WORK TASK - The whole listing below needs to be retyped without a single change.

INFORMATION GIVEN: Begin

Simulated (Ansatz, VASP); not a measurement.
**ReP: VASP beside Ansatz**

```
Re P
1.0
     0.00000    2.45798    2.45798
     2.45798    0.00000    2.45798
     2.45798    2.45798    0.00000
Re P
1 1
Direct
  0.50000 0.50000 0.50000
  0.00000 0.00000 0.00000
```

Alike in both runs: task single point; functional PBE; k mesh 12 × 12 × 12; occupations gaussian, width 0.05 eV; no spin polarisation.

INFORMATION GIVEN: End

WRITTEN SOLUTION -
Simulated (Ansatz, VASP); not a measurement.
**ReP: VASP beside Ansatz**

```
Re P
1.0
     0.00000    2.45798    2.45798
     2.45798    0.00000    2.45798
     2.45798    2.45798    0.00000
Re P
1 1
Direct
  0.50000 0.50000 0.50000
  0.00000 0.00000 0.00000
```

Alike in both runs: task single point; functional PBE; k mesh 12 × 12 × 12; occupations gaussian, width 0.05 eV; no spin polarisation.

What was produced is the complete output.